> **Assignment**
Below are the entries. Transcribe exactly the lines from the one with "Alike in both" through the one with "- relaxed volume (Å³/atom): 29.01", ends included, and leave out all others.

> **Excerpted records**
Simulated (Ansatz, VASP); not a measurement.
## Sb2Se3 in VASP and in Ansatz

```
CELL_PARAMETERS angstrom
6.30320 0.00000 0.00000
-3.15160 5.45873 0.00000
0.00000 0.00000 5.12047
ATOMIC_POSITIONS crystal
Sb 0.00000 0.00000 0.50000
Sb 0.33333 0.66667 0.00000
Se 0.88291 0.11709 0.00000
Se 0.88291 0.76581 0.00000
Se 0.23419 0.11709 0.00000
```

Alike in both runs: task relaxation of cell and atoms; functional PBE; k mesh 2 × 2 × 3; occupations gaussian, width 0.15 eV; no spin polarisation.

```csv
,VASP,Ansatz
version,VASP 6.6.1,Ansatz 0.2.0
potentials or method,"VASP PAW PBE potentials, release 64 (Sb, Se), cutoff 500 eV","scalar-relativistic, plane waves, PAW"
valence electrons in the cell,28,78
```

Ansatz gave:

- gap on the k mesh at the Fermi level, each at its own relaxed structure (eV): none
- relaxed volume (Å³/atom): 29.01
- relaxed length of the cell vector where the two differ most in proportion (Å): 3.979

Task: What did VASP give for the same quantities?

> **Exercise result**
Alike in both runs: task relaxation of cell and atoms; functional PBE; k mesh 2 × 2 × 3; occupations gaussian, width 0.15 eV; no spin polarisation.

```csv
,VASP,Ansatz
version,VASP 6.6.1,Ansatz 0.2.0
potentials or method,"VASP PAW PBE potentials, release 64 (Sb, Se), cutoff 500 eV","scalar-relativistic, plane waves, PAW"
valence electrons in the cell,28,78
```

Ansatz gave:

- gap on the k mesh at the Fermi level, each at its own relaxed structure (eV): none
- relaxed volume (Å³/atom): 29.01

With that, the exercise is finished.